(ASSIGNMENT): A line below contains "Solution. 1.81e7 cm/s", and a later one contains "Solution. n_i = √(N_c". Repeat both, with every line between them, exactly.

DATASET: Begin
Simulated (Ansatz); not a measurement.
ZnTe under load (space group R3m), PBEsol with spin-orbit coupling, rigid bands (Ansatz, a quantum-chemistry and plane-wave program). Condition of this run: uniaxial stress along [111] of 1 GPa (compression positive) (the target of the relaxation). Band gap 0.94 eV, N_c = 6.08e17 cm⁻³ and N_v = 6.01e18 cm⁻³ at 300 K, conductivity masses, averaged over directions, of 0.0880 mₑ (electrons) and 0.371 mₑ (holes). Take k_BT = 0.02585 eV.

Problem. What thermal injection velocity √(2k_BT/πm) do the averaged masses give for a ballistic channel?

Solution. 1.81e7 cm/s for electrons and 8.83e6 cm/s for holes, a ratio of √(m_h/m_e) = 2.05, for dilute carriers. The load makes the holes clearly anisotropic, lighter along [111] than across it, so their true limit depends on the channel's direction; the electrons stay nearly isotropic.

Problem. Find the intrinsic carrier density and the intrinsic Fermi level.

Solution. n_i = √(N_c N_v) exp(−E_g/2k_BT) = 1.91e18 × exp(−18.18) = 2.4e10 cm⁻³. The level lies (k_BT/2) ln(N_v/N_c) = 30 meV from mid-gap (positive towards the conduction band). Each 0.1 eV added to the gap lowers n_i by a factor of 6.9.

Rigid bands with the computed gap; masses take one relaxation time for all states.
DATASET: End

(TASK SOLUTION):
Solution. 1.81e7 cm/s for electrons and 8.83e6 cm/s for holes, a ratio of √(m_h/m_e) = 2.05, for dilute carriers. The load makes the holes clearly anisotropic, lighter along [111] than across it, so their true limit depends on the channel's direction; the electrons stay nearly isotropic.

Problem. Find the intrinsic carrier density and the intrinsic Fermi level.

Solution. n_i = √(N_c N_v) exp(−E_g/2k_BT) = 1.91e18 × exp(−18.18) = 2.4e10 cm⁻³. The level lies (k_BT/2) ln(N_v/N_c) = 30 meV from mid-gap (positive towards the conduction band). Each 0.1 eV added to the gap lowers n_i by a factor of 6.9.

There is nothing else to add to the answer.